Action item:
All that is wanted is a word-for-word copy of the data from its first line to the line containing "What was done to the base?", both included.

Supplied entries:
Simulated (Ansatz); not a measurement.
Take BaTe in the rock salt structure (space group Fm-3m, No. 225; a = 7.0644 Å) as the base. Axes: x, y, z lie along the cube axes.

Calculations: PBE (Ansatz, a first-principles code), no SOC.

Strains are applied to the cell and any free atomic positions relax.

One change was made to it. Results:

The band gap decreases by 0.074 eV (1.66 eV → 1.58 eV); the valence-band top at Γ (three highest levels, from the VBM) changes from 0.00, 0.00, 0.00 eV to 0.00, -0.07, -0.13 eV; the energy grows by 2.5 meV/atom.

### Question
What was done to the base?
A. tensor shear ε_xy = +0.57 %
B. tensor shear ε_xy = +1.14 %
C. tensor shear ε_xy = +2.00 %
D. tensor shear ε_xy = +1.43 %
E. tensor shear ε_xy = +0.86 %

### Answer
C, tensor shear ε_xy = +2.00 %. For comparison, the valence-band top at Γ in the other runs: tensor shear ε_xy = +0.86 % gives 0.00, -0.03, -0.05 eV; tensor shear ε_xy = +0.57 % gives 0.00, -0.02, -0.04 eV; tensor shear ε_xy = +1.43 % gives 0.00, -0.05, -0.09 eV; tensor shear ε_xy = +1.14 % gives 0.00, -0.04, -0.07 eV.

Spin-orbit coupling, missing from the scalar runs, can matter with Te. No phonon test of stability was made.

Exercise solution:
Simulated (Ansatz); not a measurement.
Take BaTe in the rock salt structure (space group Fm-3m, No. 225; a = 7.0644 Å) as the base. Axes: x, y, z lie along the cube axes.

Calculations: PBE (Ansatz, a first-principles code), no SOC.

Strains are applied to the cell and any free atomic positions relax.

One change was made to it. Results:

The band gap decreases by 0.074 eV (1.66 eV → 1.58 eV); the valence-band top at Γ (three highest levels, from the VBM) changes from 0.00, 0.00, 0.00 eV to 0.00, -0.07, -0.13 eV; the energy grows by 2.5 meV/atom.

### Question
What was done to the base?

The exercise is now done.